All lines below are to be transcribed exactly.

Entries provided |
····················
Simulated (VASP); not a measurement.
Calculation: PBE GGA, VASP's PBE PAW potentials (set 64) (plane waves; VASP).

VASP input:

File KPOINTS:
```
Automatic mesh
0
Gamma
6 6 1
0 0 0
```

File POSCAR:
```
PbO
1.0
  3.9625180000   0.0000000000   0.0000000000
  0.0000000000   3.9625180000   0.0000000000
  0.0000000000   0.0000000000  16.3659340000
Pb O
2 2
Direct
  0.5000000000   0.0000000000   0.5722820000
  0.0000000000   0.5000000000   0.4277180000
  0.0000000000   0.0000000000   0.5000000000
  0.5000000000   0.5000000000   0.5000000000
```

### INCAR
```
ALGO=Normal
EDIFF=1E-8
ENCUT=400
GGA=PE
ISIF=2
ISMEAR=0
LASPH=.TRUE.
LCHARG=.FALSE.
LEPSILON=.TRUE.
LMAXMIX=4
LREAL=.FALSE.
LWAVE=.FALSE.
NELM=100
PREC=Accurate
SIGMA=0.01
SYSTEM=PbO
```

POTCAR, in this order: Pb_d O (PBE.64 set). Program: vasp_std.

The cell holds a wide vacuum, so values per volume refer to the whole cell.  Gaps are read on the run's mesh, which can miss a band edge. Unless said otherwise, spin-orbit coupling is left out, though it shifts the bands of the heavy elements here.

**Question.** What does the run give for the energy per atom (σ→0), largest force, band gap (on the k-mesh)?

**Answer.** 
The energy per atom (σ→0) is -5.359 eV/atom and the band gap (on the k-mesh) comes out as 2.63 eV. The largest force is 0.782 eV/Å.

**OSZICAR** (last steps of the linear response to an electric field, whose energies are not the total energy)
····················

Answer space |
Simulated (VASP); not a measurement.
Calculation: PBE GGA, VASP's PBE PAW potentials (set 64) (plane waves; VASP).

VASP input:

File KPOINTS:
```
Automatic mesh
0
Gamma
6 6 1
0 0 0
```

File POSCAR:
```
PbO
1.0
  3.9625180000   0.0000000000   0.0000000000
  0.0000000000   3.9625180000   0.0000000000
  0.0000000000   0.0000000000  16.3659340000
Pb O
2 2
Direct
  0.5000000000   0.0000000000   0.5722820000
  0.0000000000   0.5000000000   0.4277180000
  0.0000000000   0.0000000000   0.5000000000
  0.5000000000   0.5000000000   0.5000000000
```

### INCAR
```
ALGO=Normal
EDIFF=1E-8
ENCUT=400
GGA=PE
ISIF=2
ISMEAR=0
LASPH=.TRUE.
LCHARG=.FALSE.
LEPSILON=.TRUE.
LMAXMIX=4
LREAL=.FALSE.
LWAVE=.FALSE.
NELM=100
PREC=Accurate
SIGMA=0.01
SYSTEM=PbO
```

POTCAR, in this order: Pb_d O (PBE.64 set). Program: vasp_std.

The cell holds a wide vacuum, so values per volume refer to the whole cell.  Gaps are read on the run's mesh, which can miss a band edge. Unless said otherwise, spin-orbit coupling is left out, though it shifts the bands of the heavy elements here.

**Question.** What does the run give for the energy per atom (σ→0), largest force, band gap (on the k-mesh)?

**Answer.** 
The energy per atom (σ→0) is -5.359 eV/atom and the band gap (on the k-mesh) comes out as 2.63 eV. The largest force is 0.782 eV/Å.

**OSZICAR** (last steps of the linear response to an electric field, whose energies are not the total energy)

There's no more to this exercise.